> _RECORDS PROVIDED_
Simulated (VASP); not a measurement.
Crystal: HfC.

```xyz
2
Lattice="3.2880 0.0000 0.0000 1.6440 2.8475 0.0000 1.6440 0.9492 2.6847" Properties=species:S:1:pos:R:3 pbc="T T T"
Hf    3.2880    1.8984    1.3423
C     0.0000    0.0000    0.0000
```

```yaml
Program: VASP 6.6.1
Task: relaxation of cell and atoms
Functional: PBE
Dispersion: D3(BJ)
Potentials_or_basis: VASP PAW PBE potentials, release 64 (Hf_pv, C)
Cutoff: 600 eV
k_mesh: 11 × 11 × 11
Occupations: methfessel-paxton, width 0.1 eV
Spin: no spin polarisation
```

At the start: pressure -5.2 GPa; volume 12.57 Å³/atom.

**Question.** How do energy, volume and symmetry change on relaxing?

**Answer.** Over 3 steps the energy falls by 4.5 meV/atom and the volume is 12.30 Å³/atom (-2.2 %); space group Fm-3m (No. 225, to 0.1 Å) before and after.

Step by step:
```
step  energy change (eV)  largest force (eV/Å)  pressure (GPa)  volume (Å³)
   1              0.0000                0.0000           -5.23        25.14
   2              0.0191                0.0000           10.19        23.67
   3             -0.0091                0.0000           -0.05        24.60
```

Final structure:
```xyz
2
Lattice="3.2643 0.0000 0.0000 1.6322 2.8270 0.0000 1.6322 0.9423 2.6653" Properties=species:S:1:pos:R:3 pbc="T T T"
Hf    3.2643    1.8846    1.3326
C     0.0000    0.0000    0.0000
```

> _WORK INSTRUCTION_
Retype all of the records above without a single alteration.

> _WRITTEN ANSWER_
Simulated (VASP); not a measurement.
Crystal: HfC.

```xyz
2
Lattice="3.2880 0.0000 0.0000 1.6440 2.8475 0.0000 1.6440 0.9492 2.6847" Properties=species:S:1:pos:R:3 pbc="T T T"
Hf    3.2880    1.8984    1.3423
C     0.0000    0.0000    0.0000
```

```yaml
Program: VASP 6.6.1
Task: relaxation of cell and atoms
Functional: PBE
Dispersion: D3(BJ)
Potentials_or_basis: VASP PAW PBE potentials, release 64 (Hf_pv, C)
Cutoff: 600 eV
k_mesh: 11 × 11 × 11
Occupations: methfessel-paxton, width 0.1 eV
Spin: no spin polarisation
```

At the start: pressure -5.2 GPa; volume 12.57 Å³/atom.

**Question.** How do energy, volume and symmetry change on relaxing?

**Answer.** Over 3 steps the energy falls by 4.5 meV/atom and the volume is 12.30 Å³/atom (-2.2 %); space group Fm-3m (No. 225, to 0.1 Å) before and after.

Step by step:
```
step  energy change (eV)  largest force (eV/Å)  pressure (GPa)  volume (Å³)
   1              0.0000                0.0000           -5.23        25.14
   2              0.0191                0.0000           10.19        23.67
   3             -0.0091                0.0000           -0.05        24.60
```

Final structure:
```xyz
2
Lattice="3.2643 0.0000 0.0000 1.6322 2.8270 0.0000 1.6322 0.9423 2.6653" Properties=species:S:1:pos:R:3 pbc="T T T"
Hf    3.2643    1.8846    1.3326
C     0.0000    0.0000    0.0000
```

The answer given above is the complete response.